Action item: Only a slice of the listing below is wanted. Retype the lines from the one containing "Choosing a molecule for a target property." through the one containing "Species are written", exactly, both ends included.

####

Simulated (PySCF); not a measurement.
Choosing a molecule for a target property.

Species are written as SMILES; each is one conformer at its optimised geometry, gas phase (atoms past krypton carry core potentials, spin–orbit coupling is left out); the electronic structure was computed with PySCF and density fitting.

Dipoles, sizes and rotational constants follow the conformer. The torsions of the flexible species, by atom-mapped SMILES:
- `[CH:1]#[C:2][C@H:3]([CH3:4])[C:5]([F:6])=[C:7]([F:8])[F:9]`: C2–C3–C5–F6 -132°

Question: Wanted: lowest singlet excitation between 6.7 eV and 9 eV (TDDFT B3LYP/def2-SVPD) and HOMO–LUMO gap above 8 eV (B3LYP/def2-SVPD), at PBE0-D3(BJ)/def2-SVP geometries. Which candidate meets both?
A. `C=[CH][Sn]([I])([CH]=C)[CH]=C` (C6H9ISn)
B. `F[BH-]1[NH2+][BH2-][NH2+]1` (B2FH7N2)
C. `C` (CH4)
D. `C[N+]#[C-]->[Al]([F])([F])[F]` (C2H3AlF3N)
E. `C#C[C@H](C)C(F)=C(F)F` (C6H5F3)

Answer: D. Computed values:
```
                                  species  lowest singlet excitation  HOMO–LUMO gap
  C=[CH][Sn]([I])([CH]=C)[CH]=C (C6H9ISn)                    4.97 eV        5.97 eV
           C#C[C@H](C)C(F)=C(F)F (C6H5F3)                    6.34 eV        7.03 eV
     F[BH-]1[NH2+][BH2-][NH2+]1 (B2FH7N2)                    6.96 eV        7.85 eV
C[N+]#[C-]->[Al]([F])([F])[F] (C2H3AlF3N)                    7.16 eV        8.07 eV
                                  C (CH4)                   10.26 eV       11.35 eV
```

####

Your response:
Choosing a molecule for a target property.

Species are written as SMILES; each is one conformer at its optimised geometry, gas phase (atoms past krypton carry core potentials, spin–orbit coupling is left out); the electronic structure was computed with PySCF and density fitting.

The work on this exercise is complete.